* [EXERCISE]
Print the first line of the data below and every one after it, through the line containing "state remains ferromagnetic.", exactly as written.

[Start of Attachment]

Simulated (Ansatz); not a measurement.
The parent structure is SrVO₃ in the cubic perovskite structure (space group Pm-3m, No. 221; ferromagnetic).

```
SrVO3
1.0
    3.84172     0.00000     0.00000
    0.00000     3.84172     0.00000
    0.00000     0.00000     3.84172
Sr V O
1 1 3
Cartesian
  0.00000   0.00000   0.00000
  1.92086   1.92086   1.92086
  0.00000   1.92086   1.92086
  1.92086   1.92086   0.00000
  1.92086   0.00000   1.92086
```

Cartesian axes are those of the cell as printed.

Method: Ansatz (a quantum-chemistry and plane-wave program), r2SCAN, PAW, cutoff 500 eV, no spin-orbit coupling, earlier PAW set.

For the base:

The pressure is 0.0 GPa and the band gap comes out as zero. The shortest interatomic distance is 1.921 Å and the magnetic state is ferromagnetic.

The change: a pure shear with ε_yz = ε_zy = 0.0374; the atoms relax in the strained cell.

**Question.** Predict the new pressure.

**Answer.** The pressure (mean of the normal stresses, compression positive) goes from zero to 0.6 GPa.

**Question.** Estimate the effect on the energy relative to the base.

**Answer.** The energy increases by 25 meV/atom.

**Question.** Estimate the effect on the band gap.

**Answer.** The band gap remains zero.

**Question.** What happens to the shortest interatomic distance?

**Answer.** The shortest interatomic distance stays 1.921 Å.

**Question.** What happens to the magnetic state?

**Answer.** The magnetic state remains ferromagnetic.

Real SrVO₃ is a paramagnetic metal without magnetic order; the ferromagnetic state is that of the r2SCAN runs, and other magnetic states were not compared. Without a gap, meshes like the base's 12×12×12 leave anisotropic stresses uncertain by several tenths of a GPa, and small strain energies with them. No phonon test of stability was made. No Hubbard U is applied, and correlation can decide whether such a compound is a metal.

[End of Attachment]

* [TASK RESULT]
Simulated (Ansatz); not a measurement.
The parent structure is SrVO₃ in the cubic perovskite structure (space group Pm-3m, No. 221; ferromagnetic).

```
SrVO3
1.0
    3.84172     0.00000     0.00000
    0.00000     3.84172     0.00000
    0.00000     0.00000     3.84172
Sr V O
1 1 3
Cartesian
  0.00000   0.00000   0.00000
  1.92086   1.92086   1.92086
  0.00000   1.92086   1.92086
  1.92086   1.92086   0.00000
  1.92086   0.00000   1.92086
```

Cartesian axes are those of the cell as printed.

Method: Ansatz (a quantum-chemistry and plane-wave program), r2SCAN, PAW, cutoff 500 eV, no spin-orbit coupling, earlier PAW set.

For the base:

The pressure is 0.0 GPa and the band gap comes out as zero. The shortest interatomic distance is 1.921 Å and the magnetic state is ferromagnetic.

The change: a pure shear with ε_yz = ε_zy = 0.0374; the atoms relax in the strained cell.

**Question.** Predict the new pressure.

**Answer.** The pressure (mean of the normal stresses, compression positive) goes from zero to 0.6 GPa.

**Question.** Estimate the effect on the energy relative to the base.

**Answer.** The energy increases by 25 meV/atom.

**Question.** Estimate the effect on the band gap.

**Answer.** The band gap remains zero.

**Question.** What happens to the shortest interatomic distance?

**Answer.** The shortest interatomic distance stays 1.921 Å.

**Question.** What happens to the magnetic state?

**Answer.** The magnetic state remains ferromagnetic.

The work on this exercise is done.